(Records shown):
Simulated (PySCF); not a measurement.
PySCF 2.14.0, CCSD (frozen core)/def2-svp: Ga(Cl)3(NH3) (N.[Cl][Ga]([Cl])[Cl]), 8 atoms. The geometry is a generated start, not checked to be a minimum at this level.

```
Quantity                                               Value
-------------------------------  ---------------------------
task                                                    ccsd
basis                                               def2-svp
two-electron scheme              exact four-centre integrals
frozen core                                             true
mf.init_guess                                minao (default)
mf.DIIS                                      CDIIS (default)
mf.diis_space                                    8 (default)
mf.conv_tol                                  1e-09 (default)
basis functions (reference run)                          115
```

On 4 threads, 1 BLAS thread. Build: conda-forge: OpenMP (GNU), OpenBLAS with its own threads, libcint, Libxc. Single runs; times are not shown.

(Brief):
The material must be transcribed exactly, down to the last line.

(Task result):
Simulated (PySCF); not a measurement.
PySCF 2.14.0, CCSD (frozen core)/def2-svp: Ga(Cl)3(NH3) (N.[Cl][Ga]([Cl])[Cl]), 8 atoms. The geometry is a generated start, not checked to be a minimum at this level.

```
Quantity                                               Value
-------------------------------  ---------------------------
task                                                    ccsd
basis                                               def2-svp
two-electron scheme              exact four-centre integrals
frozen core                                             true
mf.init_guess                                minao (default)
mf.DIIS                                      CDIIS (default)
mf.diis_space                                    8 (default)
mf.conv_tol                                  1e-09 (default)
basis functions (reference run)                          115
```

On 4 threads, 1 BLAS thread. Build: conda-forge: OpenMP (GNU), OpenBLAS with its own threads, libcint, Libxc. Single runs; times are not shown.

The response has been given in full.